Repeat the whole listing. Keep it exact.

* **Data for analysis**
*-*-*

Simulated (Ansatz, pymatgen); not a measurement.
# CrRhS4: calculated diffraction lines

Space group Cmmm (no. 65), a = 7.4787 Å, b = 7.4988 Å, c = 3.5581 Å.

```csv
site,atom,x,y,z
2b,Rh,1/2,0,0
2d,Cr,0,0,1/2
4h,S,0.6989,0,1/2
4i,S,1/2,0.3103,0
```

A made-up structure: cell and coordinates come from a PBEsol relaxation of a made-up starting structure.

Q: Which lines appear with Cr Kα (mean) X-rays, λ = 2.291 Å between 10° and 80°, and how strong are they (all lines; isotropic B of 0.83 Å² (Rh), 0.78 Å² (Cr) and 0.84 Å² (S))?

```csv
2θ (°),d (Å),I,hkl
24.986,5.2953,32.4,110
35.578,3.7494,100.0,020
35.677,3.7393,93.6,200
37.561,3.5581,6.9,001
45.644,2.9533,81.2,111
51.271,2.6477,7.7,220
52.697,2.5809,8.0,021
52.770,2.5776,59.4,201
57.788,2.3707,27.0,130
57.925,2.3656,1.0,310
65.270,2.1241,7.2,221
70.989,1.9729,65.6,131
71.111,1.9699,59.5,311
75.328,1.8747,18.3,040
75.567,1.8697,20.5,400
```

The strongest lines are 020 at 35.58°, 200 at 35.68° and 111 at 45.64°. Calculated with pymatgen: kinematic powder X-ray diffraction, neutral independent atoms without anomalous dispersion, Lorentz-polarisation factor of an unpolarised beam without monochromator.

*-*-*

* **Task result**
Simulated (Ansatz, pymatgen); not a measurement.
# CrRhS4: calculated diffraction lines

Space group Cmmm (no. 65), a = 7.4787 Å, b = 7.4988 Å, c = 3.5581 Å.

```csv
site,atom,x,y,z
2b,Rh,1/2,0,0
2d,Cr,0,0,1/2
4h,S,0.6989,0,1/2
4i,S,1/2,0.3103,0
```

A made-up structure: cell and coordinates come from a PBEsol relaxation of a made-up starting structure.

Q: Which lines appear with Cr Kα (mean) X-rays, λ = 2.291 Å between 10° and 80°, and how strong are they (all lines; isotropic B of 0.83 Å² (Rh), 0.78 Å² (Cr) and 0.84 Å² (S))?

```csv
2θ (°),d (Å),I,hkl
24.986,5.2953,32.4,110
35.578,3.7494,100.0,020
35.677,3.7393,93.6,200
37.561,3.5581,6.9,001
45.644,2.9533,81.2,111
51.271,2.6477,7.7,220
52.697,2.5809,8.0,021
52.770,2.5776,59.4,201
57.788,2.3707,27.0,130
57.925,2.3656,1.0,310
65.270,2.1241,7.2,221
70.989,1.9729,65.6,131
71.111,1.9699,59.5,311
75.328,1.8747,18.3,040
75.567,1.8697,20.5,400
```

The strongest lines are 020 at 35.58°, 200 at 35.68° and 111 at 45.64°. Calculated with pymatgen: kinematic powder X-ray diffraction, neutral independent atoms without anomalous dispersion, Lorentz-polarisation factor of an unpolarised beam without monochromator.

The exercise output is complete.